===============

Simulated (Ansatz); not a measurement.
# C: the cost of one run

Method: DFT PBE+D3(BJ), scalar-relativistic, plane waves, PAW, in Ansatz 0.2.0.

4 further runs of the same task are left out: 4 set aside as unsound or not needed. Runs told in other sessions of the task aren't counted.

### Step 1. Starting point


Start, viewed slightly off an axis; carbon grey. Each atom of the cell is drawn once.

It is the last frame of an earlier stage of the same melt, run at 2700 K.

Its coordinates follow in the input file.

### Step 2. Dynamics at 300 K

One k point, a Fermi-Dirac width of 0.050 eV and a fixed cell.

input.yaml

===============

# Requirement
For this exercise, retype the entire listing exactly.

# Problem solution
Simulated (Ansatz); not a measurement.
# C: the cost of one run

Method: DFT PBE+D3(BJ), scalar-relativistic, plane waves, PAW, in Ansatz 0.2.0.

4 further runs of the same task are left out: 4 set aside as unsound or not needed. Runs told in other sessions of the task aren't counted.

### Step 1. Starting point


Start, viewed slightly off an axis; carbon grey. Each atom of the cell is drawn once.

It is the last frame of an earlier stage of the same melt, run at 2700 K.

Its coordinates follow in the input file.

### Step 2. Dynamics at 300 K

One k point, a Fermi-Dirac width of 0.050 eV and a fixed cell.

input.yaml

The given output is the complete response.